(Records provided begins)

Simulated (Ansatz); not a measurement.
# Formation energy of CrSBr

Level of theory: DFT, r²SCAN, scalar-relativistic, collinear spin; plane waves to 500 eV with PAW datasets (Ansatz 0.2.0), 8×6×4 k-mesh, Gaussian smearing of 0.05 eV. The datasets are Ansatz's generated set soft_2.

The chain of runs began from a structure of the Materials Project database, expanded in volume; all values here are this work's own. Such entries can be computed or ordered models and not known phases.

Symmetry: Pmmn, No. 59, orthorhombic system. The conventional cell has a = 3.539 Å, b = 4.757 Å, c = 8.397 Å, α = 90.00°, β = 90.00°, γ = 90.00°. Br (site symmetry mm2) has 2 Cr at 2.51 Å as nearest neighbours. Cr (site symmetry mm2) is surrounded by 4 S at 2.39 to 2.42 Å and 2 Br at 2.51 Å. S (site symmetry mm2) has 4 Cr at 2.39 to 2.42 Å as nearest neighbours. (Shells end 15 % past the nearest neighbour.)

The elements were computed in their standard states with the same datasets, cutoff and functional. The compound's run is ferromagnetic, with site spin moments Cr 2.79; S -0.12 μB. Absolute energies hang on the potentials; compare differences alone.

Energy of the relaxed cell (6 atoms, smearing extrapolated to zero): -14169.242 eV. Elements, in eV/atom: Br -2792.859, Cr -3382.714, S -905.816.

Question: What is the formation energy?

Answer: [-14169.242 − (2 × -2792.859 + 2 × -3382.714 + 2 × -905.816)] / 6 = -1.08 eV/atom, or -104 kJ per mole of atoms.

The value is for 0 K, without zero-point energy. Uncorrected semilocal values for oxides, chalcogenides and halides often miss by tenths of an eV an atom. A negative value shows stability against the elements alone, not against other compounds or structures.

(Records provided ends)

Output must consist only of the listing's lines from the first through the line with "Level of theory: DFT, r²SCAN, scalar-relativistic, collinear", reproduced word for word.

*Exercise answer:*
Simulated (Ansatz); not a measurement.
# Formation energy of CrSBr

Level of theory: DFT, r²SCAN, scalar-relativistic, collinear spin; plane waves to 500 eV with PAW datasets (Ansatz 0.2.0), 8×6×4 k-mesh, Gaussian smearing of 0.05 eV. The datasets are Ansatz's generated set soft_2.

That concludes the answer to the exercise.